Supplied records:
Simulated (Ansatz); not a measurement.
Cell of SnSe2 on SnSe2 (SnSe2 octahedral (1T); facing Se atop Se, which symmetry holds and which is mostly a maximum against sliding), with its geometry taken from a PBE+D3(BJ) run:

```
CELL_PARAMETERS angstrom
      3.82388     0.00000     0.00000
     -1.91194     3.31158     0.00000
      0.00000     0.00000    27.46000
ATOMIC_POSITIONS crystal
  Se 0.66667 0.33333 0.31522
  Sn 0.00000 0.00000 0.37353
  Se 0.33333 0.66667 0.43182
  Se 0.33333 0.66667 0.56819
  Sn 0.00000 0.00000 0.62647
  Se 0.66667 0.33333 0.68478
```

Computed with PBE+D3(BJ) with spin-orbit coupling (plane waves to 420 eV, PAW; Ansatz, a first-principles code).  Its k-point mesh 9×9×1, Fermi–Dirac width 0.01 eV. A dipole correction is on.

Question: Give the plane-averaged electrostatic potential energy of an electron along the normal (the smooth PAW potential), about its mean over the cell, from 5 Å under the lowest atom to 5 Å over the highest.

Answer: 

Work instruction: Within the material above, extract exactly the lines that start at the line containing "Cell of SnSe2" and stop after the line containing "Computed with PBE+D3(BJ)", and only those.

Task result:
Cell of SnSe2 on SnSe2 (SnSe2 octahedral (1T); facing Se atop Se, which symmetry holds and which is mostly a maximum against sliding), with its geometry taken from a PBE+D3(BJ) run:

```
CELL_PARAMETERS angstrom
      3.82388     0.00000     0.00000
     -1.91194     3.31158     0.00000
      0.00000     0.00000    27.46000
ATOMIC_POSITIONS crystal
  Se 0.66667 0.33333 0.31522
  Sn 0.00000 0.00000 0.37353
  Se 0.33333 0.66667 0.43182
  Se 0.33333 0.66667 0.56819
  Sn 0.00000 0.00000 0.62647
  Se 0.66667 0.33333 0.68478
```

Computed with PBE+D3(BJ) with spin-orbit coupling (plane waves to 420 eV, PAW; Ansatz, a first-principles code).  Its k-point mesh 9×9×1, Fermi–Dirac width 0.01 eV. A dipole correction is on.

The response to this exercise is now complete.